* RECORD EXTRACTS:
#####

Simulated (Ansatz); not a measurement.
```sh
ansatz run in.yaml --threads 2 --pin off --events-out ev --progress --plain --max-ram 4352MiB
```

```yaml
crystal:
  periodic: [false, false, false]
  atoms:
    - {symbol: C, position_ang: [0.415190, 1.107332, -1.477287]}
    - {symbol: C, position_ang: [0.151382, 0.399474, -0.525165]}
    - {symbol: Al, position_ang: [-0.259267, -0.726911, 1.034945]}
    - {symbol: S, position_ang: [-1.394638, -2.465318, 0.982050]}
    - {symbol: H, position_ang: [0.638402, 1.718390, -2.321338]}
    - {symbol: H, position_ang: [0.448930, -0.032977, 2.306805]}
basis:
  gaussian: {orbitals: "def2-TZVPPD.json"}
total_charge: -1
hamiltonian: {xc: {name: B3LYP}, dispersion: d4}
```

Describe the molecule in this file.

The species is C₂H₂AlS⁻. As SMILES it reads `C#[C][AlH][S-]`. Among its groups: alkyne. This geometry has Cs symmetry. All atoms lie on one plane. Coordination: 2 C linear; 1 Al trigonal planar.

#####

All lines from the beginning of the material above through the one with "Describe the molecule in this file." need to be returned exactly; please return those and only those.

Simulated (Ansatz); not a measurement.
```sh
ansatz run in.yaml --threads 2 --pin off --events-out ev --progress --plain --max-ram 4352MiB
```

```yaml
crystal:
  periodic: [false, false, false]
  atoms:
    - {symbol: C, position_ang: [0.415190, 1.107332, -1.477287]}
    - {symbol: C, position_ang: [0.151382, 0.399474, -0.525165]}
    - {symbol: Al, position_ang: [-0.259267, -0.726911, 1.034945]}
    - {symbol: S, position_ang: [-1.394638, -2.465318, 0.982050]}
    - {symbol: H, position_ang: [0.638402, 1.718390, -2.321338]}
    - {symbol: H, position_ang: [0.448930, -0.032977, 2.306805]}
basis:
  gaussian: {orbitals: "def2-TZVPPD.json"}
total_charge: -1
hamiltonian: {xc: {name: B3LYP}, dispersion: d4}
```

Describe the molecule in this file.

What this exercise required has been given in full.